→ **Assigned task**
Every entry that follows should be output again, word for word.

[Dataset]

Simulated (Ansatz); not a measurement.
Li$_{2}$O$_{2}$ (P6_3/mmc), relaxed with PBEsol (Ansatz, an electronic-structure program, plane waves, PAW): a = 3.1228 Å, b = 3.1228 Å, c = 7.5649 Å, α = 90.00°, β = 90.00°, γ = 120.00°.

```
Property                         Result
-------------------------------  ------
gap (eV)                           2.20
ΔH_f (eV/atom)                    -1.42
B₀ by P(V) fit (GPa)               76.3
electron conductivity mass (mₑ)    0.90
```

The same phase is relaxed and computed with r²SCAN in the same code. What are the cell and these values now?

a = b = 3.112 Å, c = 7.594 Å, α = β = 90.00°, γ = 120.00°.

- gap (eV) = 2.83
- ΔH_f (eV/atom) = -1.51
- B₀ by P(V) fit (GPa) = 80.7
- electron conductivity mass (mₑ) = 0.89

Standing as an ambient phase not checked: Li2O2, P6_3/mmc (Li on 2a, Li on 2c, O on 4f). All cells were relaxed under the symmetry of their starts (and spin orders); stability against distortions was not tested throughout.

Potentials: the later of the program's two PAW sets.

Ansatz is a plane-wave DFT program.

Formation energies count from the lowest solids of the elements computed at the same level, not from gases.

[/Dataset]

→ **Reply**
Simulated (Ansatz); not a measurement.
Li$_{2}$O$_{2}$ (P6_3/mmc), relaxed with PBEsol (Ansatz, an electronic-structure program, plane waves, PAW): a = 3.1228 Å, b = 3.1228 Å, c = 7.5649 Å, α = 90.00°, β = 90.00°, γ = 120.00°.

```
Property                         Result
-------------------------------  ------
gap (eV)                           2.20
ΔH_f (eV/atom)                    -1.42
B₀ by P(V) fit (GPa)               76.3
electron conductivity mass (mₑ)    0.90
```

The same phase is relaxed and computed with r²SCAN in the same code. What are the cell and these values now?

a = b = 3.112 Å, c = 7.594 Å, α = β = 90.00°, γ = 120.00°.

- gap (eV) = 2.83
- ΔH_f (eV/atom) = -1.51
- B₀ by P(V) fit (GPa) = 80.7
- electron conductivity mass (mₑ) = 0.89

Standing as an ambient phase not checked: Li2O2, P6_3/mmc (Li on 2a, Li on 2c, O on 4f). All cells were relaxed under the symmetry of their starts (and spin orders); stability against distortions was not tested throughout.

Potentials: the later of the program's two PAW sets.

Ansatz is a plane-wave DFT program.

Formation energies count from the lowest solids of the elements computed at the same level, not from gases.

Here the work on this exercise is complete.